■ DATA TO EXAMINE
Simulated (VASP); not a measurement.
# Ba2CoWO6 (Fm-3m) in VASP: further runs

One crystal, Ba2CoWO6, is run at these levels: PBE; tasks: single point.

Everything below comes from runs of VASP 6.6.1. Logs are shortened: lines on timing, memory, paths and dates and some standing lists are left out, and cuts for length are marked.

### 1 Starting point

■ BRIEF
From the first entry to the last, reproduce everything precisely.

■ EXERCISE ANSWER
Simulated (VASP); not a measurement.
# Ba2CoWO6 (Fm-3m) in VASP: further runs

One crystal, Ba2CoWO6, is run at these levels: PBE; tasks: single point.

Everything below comes from runs of VASP 6.6.1. Logs are shortened: lines on timing, memory, paths and dates and some standing lists are left out, and cuts for length are marked.

### 1 Starting point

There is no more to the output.